- Extracted records -
★ ★ ★ ★ ★
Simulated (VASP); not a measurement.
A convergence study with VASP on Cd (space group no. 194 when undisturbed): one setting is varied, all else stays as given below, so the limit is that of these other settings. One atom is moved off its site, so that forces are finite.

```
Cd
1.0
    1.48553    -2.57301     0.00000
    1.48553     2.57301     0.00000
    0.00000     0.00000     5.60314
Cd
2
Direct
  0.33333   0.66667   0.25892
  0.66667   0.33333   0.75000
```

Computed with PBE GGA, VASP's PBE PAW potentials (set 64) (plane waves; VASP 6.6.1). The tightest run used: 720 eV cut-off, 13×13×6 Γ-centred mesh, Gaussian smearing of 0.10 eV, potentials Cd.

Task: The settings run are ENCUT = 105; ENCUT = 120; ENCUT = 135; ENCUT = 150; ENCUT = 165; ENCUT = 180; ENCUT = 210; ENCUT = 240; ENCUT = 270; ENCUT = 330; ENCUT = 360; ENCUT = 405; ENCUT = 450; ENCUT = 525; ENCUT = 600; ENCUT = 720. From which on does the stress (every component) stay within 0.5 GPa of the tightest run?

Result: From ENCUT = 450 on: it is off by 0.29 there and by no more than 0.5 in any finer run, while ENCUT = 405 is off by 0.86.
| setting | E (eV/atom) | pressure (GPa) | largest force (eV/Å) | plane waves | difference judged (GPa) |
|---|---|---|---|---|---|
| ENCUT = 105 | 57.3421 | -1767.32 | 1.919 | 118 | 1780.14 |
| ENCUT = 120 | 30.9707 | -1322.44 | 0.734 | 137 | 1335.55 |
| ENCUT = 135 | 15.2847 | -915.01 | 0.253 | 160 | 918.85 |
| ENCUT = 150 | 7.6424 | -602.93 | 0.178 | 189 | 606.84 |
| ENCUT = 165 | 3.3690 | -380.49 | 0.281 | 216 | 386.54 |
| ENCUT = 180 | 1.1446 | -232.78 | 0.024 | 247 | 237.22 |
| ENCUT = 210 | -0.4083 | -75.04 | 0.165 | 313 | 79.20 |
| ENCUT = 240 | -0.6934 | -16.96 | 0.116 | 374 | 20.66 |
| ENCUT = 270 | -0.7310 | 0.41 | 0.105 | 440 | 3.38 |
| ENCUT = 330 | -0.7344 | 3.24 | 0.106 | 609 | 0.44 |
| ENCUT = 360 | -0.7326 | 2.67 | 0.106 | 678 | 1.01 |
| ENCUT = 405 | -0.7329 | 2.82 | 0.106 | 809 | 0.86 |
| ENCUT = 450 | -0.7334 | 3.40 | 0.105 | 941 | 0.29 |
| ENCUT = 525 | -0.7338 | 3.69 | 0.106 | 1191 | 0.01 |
★ ★ ★ ★ ★

- Exercise -
The required output is the stretch of entries above from the line containing "189 | 606.84 |" through the line containing "609 | 0.44 |", reproduced exactly.

- Reply -
| ENCUT = 150 | 7.6424 | -602.93 | 0.178 | 189 | 606.84 |
| ENCUT = 165 | 3.3690 | -380.49 | 0.281 | 216 | 386.54 |
| ENCUT = 180 | 1.1446 | -232.78 | 0.024 | 247 | 237.22 |
| ENCUT = 210 | -0.4083 | -75.04 | 0.165 | 313 | 79.20 |
| ENCUT = 240 | -0.6934 | -16.96 | 0.116 | 374 | 20.66 |
| ENCUT = 270 | -0.7310 | 0.41 | 0.105 | 440 | 3.38 |
| ENCUT = 330 | -0.7344 | 3.24 | 0.106 | 609 | 0.44 |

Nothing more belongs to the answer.